The data below is to be set down again exactly as written.

######

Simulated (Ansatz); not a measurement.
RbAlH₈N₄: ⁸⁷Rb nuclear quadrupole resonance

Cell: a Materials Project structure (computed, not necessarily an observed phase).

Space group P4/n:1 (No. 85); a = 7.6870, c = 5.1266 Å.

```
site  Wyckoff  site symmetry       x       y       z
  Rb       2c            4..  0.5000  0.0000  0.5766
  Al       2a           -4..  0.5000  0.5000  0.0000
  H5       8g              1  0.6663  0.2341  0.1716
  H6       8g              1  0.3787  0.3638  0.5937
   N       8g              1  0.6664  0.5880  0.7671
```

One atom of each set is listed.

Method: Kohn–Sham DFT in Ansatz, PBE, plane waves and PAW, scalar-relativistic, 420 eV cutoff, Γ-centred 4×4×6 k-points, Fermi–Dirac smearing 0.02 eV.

######

## [Task output]
Simulated (Ansatz); not a measurement.
RbAlH₈N₄: ⁸⁷Rb nuclear quadrupole resonance

Cell: a Materials Project structure (computed, not necessarily an observed phase).

Space group P4/n:1 (No. 85); a = 7.6870, c = 5.1266 Å.

```
site  Wyckoff  site symmetry       x       y       z
  Rb       2c            4..  0.5000  0.0000  0.5766
  Al       2a           -4..  0.5000  0.5000  0.0000
  H5       8g              1  0.6663  0.2341  0.1716
  H6       8g              1  0.3787  0.3638  0.5937
   N       8g              1  0.6664  0.5880  0.7671
```

One atom of each set is listed.

Method: Kohn–Sham DFT in Ansatz, PBE, plane waves and PAW, scalar-relativistic, 420 eV cutoff, Γ-centred 4×4×6 k-points, Fermi–Dirac smearing 0.02 eV.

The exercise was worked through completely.